Please copy all of the records exactly, leaving nothing out.

※ ※ ※

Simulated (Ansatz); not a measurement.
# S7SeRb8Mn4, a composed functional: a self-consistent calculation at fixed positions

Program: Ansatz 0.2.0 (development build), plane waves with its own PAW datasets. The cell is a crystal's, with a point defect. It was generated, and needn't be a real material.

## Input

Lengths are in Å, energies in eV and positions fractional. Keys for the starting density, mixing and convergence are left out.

※ ※ ※

TASK SOLUTION:
Simulated (Ansatz); not a measurement.
# S7SeRb8Mn4, a composed functional: a self-consistent calculation at fixed positions

Program: Ansatz 0.2.0 (development build), plane waves with its own PAW datasets. The cell is a crystal's, with a point defect. It was generated, and needn't be a real material.

## Input

Lengths are in Å, energies in eV and positions fractional. Keys for the starting density, mixing and convergence are left out.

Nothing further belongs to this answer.